*TASK ITEM*
Please reproduce exactly the lines that begin the listing below, up to and including the line where "inpgen writes inp.xml" occurs.

*RECORDS SUPPLIED*
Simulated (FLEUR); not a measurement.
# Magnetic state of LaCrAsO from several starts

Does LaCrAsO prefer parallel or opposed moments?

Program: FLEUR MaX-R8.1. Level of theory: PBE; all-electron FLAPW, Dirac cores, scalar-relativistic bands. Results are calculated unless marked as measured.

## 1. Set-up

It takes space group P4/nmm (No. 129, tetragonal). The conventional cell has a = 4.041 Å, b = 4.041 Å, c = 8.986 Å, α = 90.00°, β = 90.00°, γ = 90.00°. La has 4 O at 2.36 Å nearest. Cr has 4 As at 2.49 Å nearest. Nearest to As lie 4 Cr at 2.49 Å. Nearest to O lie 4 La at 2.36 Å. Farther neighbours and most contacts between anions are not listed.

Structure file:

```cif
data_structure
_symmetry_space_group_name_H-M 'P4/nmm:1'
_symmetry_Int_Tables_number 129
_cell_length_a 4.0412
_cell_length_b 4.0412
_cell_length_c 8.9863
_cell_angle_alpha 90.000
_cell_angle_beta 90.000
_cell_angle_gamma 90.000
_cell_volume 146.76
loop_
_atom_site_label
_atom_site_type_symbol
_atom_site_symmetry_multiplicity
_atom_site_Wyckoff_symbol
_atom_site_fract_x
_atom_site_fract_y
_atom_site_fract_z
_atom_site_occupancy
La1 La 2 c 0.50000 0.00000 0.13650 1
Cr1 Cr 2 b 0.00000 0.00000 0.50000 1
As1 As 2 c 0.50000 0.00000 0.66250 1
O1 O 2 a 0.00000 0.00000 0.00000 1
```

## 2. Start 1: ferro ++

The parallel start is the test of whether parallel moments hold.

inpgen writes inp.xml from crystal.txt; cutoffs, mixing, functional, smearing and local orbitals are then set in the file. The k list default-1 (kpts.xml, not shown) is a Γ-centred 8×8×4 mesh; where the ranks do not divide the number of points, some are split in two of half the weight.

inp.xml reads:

*PROBLEM SOLUTION*
Simulated (FLEUR); not a measurement.
# Magnetic state of LaCrAsO from several starts

Does LaCrAsO prefer parallel or opposed moments?

Program: FLEUR MaX-R8.1. Level of theory: PBE; all-electron FLAPW, Dirac cores, scalar-relativistic bands. Results are calculated unless marked as measured.

## 1. Set-up

It takes space group P4/nmm (No. 129, tetragonal). The conventional cell has a = 4.041 Å, b = 4.041 Å, c = 8.986 Å, α = 90.00°, β = 90.00°, γ = 90.00°. La has 4 O at 2.36 Å nearest. Cr has 4 As at 2.49 Å nearest. Nearest to As lie 4 Cr at 2.49 Å. Nearest to O lie 4 La at 2.36 Å. Farther neighbours and most contacts between anions are not listed.

Structure file:

```cif
data_structure
_symmetry_space_group_name_H-M 'P4/nmm:1'
_symmetry_Int_Tables_number 129
_cell_length_a 4.0412
_cell_length_b 4.0412
_cell_length_c 8.9863
_cell_angle_alpha 90.000
_cell_angle_beta 90.000
_cell_angle_gamma 90.000
_cell_volume 146.76
loop_
_atom_site_label
_atom_site_type_symbol
_atom_site_symmetry_multiplicity
_atom_site_Wyckoff_symbol
_atom_site_fract_x
_atom_site_fract_y
_atom_site_fract_z
_atom_site_occupancy
La1 La 2 c 0.50000 0.00000 0.13650 1
Cr1 Cr 2 b 0.00000 0.00000 0.50000 1
As1 As 2 c 0.50000 0.00000 0.66250 1
O1 O 2 a 0.00000 0.00000 0.00000 1
```

## 2. Start 1: ferro ++

The parallel start is the test of whether parallel moments hold.

inpgen writes inp.xml from crystal.txt; cutoffs, mixing, functional, smearing and local orbitals are then set in the file. The k list default-1 (kpts.xml, not shown) is a Γ-centred 8×8×4 mesh; where the ranks do not divide the number of points, some are split in two of half the weight.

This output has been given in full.